# WORK ORDER:
From the first line of the data below, repeat each line exactly until you reach the line with "Problem. Without a"; include that line too.

# RECORDS SUPPLIED:
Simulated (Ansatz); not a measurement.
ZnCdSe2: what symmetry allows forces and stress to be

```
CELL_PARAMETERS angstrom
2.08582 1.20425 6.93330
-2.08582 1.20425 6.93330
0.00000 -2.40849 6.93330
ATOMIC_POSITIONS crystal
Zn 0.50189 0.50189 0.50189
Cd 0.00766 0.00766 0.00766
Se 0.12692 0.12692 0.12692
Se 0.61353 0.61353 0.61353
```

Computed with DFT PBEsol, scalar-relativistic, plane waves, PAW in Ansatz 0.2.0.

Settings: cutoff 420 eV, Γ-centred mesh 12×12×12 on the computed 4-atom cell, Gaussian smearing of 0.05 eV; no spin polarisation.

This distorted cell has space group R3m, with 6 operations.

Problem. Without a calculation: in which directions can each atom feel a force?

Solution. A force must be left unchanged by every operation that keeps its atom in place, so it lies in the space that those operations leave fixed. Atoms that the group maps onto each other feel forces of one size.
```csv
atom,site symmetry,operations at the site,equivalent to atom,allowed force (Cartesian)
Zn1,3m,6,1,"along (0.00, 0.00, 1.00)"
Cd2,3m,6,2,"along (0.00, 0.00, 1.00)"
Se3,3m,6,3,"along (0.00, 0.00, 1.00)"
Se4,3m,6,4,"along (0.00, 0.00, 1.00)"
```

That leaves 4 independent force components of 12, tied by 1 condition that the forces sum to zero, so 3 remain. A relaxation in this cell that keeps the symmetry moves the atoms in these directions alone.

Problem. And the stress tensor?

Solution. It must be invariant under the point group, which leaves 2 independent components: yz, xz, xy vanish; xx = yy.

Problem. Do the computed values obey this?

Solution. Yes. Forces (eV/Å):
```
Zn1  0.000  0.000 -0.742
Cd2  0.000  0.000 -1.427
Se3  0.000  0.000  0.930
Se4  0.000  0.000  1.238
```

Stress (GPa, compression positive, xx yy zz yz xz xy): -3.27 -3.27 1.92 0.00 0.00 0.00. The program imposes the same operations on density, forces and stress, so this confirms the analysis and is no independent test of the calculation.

# TASK RESULT:
Simulated (Ansatz); not a measurement.
ZnCdSe2: what symmetry allows forces and stress to be

```
CELL_PARAMETERS angstrom
2.08582 1.20425 6.93330
-2.08582 1.20425 6.93330
0.00000 -2.40849 6.93330
ATOMIC_POSITIONS crystal
Zn 0.50189 0.50189 0.50189
Cd 0.00766 0.00766 0.00766
Se 0.12692 0.12692 0.12692
Se 0.61353 0.61353 0.61353
```

Computed with DFT PBEsol, scalar-relativistic, plane waves, PAW in Ansatz 0.2.0.

Settings: cutoff 420 eV, Γ-centred mesh 12×12×12 on the computed 4-atom cell, Gaussian smearing of 0.05 eV; no spin polarisation.

This distorted cell has space group R3m, with 6 operations.

Problem. Without a calculation: in which directions can each atom feel a force?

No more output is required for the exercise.